**EXTRACTED DATA**.
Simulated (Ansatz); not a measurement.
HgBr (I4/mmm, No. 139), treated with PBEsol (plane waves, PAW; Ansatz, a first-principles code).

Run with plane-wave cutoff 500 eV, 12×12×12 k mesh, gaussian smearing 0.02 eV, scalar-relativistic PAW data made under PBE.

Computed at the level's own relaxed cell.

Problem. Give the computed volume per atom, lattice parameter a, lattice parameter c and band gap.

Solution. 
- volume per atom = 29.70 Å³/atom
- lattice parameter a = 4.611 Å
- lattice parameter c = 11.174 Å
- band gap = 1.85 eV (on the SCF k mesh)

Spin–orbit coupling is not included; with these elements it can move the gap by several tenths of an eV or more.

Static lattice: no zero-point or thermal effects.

**ASSIGNMENT**. Print only the lines that run from the start of the listing to the line bearing "- lattice parameter a = 4.611 Å"; please keep the first line and that last one, exactly as they appear.

**TASK ANSWER**.
Simulated (Ansatz); not a measurement.
HgBr (I4/mmm, No. 139), treated with PBEsol (plane waves, PAW; Ansatz, a first-principles code).

Run with plane-wave cutoff 500 eV, 12×12×12 k mesh, gaussian smearing 0.02 eV, scalar-relativistic PAW data made under PBE.

Computed at the level's own relaxed cell.

Problem. Give the computed volume per atom, lattice parameter a, lattice parameter c and band gap.

Solution. 
- volume per atom = 29.70 Å³/atom
- lattice parameter a = 4.611 Å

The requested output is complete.